=== Section Start ===

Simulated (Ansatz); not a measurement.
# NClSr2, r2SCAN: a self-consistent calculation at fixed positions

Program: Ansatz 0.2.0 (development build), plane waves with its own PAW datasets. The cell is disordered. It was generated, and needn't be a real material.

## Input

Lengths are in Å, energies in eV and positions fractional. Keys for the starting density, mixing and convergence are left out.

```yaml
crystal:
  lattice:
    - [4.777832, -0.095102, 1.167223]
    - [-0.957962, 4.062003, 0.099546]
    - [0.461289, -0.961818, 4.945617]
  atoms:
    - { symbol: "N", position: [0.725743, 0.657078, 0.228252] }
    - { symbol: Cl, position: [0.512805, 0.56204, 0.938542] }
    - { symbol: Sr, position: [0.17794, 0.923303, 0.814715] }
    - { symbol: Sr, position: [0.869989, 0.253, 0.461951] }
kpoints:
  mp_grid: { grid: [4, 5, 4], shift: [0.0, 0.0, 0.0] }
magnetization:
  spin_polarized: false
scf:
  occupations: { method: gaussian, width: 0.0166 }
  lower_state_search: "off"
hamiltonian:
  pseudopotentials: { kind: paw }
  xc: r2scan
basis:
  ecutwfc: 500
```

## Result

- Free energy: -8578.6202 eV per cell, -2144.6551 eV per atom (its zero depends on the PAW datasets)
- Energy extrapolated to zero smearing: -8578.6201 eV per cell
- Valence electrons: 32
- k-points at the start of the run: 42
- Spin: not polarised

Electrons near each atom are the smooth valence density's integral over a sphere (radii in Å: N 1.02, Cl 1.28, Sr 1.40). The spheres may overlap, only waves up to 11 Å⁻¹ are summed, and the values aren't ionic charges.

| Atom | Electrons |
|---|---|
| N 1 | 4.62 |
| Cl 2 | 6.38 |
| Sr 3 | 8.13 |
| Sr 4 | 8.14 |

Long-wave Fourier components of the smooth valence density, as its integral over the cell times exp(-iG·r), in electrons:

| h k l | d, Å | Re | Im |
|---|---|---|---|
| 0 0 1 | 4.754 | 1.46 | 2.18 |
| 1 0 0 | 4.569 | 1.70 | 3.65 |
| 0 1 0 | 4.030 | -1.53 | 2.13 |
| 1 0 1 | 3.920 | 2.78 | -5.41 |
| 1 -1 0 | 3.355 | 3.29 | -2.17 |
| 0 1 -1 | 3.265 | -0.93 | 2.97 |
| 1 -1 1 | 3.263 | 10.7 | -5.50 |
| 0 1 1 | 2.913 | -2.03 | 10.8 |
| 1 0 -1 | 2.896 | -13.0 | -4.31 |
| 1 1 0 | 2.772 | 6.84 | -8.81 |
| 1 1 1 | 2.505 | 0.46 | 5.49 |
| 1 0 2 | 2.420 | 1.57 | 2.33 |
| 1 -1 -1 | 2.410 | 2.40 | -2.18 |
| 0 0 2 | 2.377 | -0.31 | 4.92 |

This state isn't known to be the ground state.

=== Section End ===

* Exercise *
With the line containing "- Energy extrapolated" as the last one, please set down exactly the lines of the records above from their very first line, and nothing more.

* Written solution *
Simulated (Ansatz); not a measurement.
# NClSr2, r2SCAN: a self-consistent calculation at fixed positions

Program: Ansatz 0.2.0 (development build), plane waves with its own PAW datasets. The cell is disordered. It was generated, and needn't be a real material.

## Input

Lengths are in Å, energies in eV and positions fractional. Keys for the starting density, mixing and convergence are left out.

```yaml
crystal:
  lattice:
    - [4.777832, -0.095102, 1.167223]
    - [-0.957962, 4.062003, 0.099546]
    - [0.461289, -0.961818, 4.945617]
  atoms:
    - { symbol: "N", position: [0.725743, 0.657078, 0.228252] }
    - { symbol: Cl, position: [0.512805, 0.56204, 0.938542] }
    - { symbol: Sr, position: [0.17794, 0.923303, 0.814715] }
    - { symbol: Sr, position: [0.869989, 0.253, 0.461951] }
kpoints:
  mp_grid: { grid: [4, 5, 4], shift: [0.0, 0.0, 0.0] }
magnetization:
  spin_polarized: false
scf:
  occupations: { method: gaussian, width: 0.0166 }
  lower_state_search: "off"
hamiltonian:
  pseudopotentials: { kind: paw }
  xc: r2scan
basis:
  ecutwfc: 500
```

## Result

- Free energy: -8578.6202 eV per cell, -2144.6551 eV per atom (its zero depends on the PAW datasets)
- Energy extrapolated to zero smearing: -8578.6201 eV per cell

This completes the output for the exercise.